WORK ITEM: Beginning with the first line, please return the entries exactly through the line that contains "With equal xy, yz and zx engineering shear strains of -2", and leave out all later lines.

__________________________________________________

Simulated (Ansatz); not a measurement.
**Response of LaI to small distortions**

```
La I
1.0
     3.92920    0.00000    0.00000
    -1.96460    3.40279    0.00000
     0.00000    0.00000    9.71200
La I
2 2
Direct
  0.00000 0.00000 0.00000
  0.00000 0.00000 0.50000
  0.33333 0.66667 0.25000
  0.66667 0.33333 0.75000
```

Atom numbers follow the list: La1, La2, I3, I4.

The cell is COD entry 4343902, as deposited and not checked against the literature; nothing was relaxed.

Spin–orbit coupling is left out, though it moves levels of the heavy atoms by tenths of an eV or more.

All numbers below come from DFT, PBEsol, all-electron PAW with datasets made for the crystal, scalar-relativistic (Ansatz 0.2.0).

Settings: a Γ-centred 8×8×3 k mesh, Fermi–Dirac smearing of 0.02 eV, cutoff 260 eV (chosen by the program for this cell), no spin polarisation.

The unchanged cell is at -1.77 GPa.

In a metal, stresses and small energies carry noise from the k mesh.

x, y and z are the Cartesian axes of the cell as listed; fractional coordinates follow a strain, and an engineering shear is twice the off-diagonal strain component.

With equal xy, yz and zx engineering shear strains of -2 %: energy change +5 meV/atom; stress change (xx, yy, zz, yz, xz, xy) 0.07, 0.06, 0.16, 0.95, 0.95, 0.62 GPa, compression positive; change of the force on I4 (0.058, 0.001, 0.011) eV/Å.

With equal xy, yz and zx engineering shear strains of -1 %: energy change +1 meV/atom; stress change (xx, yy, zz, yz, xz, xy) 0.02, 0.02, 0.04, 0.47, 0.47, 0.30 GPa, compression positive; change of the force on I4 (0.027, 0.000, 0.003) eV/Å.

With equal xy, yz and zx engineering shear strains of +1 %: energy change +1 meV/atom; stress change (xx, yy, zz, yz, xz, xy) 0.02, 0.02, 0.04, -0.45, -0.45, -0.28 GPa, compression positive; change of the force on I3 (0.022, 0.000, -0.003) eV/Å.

__________________________________________________

EXERCISE RESPONSE:
Simulated (Ansatz); not a measurement.
**Response of LaI to small distortions**

```
La I
1.0
     3.92920    0.00000    0.00000
    -1.96460    3.40279    0.00000
     0.00000    0.00000    9.71200
La I
2 2
Direct
  0.00000 0.00000 0.00000
  0.00000 0.00000 0.50000
  0.33333 0.66667 0.25000
  0.66667 0.33333 0.75000
```

Atom numbers follow the list: La1, La2, I3, I4.

The cell is COD entry 4343902, as deposited and not checked against the literature; nothing was relaxed.

Spin–orbit coupling is left out, though it moves levels of the heavy atoms by tenths of an eV or more.

All numbers below come from DFT, PBEsol, all-electron PAW with datasets made for the crystal, scalar-relativistic (Ansatz 0.2.0).

Settings: a Γ-centred 8×8×3 k mesh, Fermi–Dirac smearing of 0.02 eV, cutoff 260 eV (chosen by the program for this cell), no spin polarisation.

The unchanged cell is at -1.77 GPa.

In a metal, stresses and small energies carry noise from the k mesh.

x, y and z are the Cartesian axes of the cell as listed; fractional coordinates follow a strain, and an engineering shear is twice the off-diagonal strain component.

With equal xy, yz and zx engineering shear strains of -2 %: energy change +5 meV/atom; stress change (xx, yy, zz, yz, xz, xy) 0.07, 0.06, 0.16, 0.95, 0.95, 0.62 GPa, compression positive; change of the force on I4 (0.058, 0.001, 0.011) eV/Å.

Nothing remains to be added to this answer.